Write back each entry precisely as it is given.

◆ **Listed entries**:

++++++++++

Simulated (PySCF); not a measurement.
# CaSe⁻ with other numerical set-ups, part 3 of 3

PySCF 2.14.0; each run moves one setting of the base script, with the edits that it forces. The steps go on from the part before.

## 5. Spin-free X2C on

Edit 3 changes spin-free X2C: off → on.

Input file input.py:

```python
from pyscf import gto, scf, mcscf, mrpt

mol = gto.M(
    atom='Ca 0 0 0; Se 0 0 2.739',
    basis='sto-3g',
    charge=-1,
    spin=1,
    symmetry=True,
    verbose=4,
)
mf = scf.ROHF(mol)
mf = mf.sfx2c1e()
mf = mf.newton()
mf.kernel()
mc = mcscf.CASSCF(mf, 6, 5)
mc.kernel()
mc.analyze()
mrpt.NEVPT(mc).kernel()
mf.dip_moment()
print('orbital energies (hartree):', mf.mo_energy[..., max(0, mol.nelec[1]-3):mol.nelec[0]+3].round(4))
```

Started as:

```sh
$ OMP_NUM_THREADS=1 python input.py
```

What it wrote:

++++++++++

◆ **Answer area**:
Simulated (PySCF); not a measurement.
# CaSe⁻ with other numerical set-ups, part 3 of 3

PySCF 2.14.0; each run moves one setting of the base script, with the edits that it forces. The steps go on from the part before.

## 5. Spin-free X2C on

Edit 3 changes spin-free X2C: off → on.

Input file input.py:

```python
from pyscf import gto, scf, mcscf, mrpt

mol = gto.M(
    atom='Ca 0 0 0; Se 0 0 2.739',
    basis='sto-3g',
    charge=-1,
    spin=1,
    symmetry=True,
    verbose=4,
)
mf = scf.ROHF(mol)
mf = mf.sfx2c1e()
mf = mf.newton()
mf.kernel()
mc = mcscf.CASSCF(mf, 6, 5)
mc.kernel()
mc.analyze()
mrpt.NEVPT(mc).kernel()
mf.dip_moment()
print('orbital energies (hartree):', mf.mo_energy[..., max(0, mol.nelec[1]-3):mol.nelec[0]+3].round(4))
```

Started as:

```sh
$ OMP_NUM_THREADS=1 python input.py
```

What it wrote:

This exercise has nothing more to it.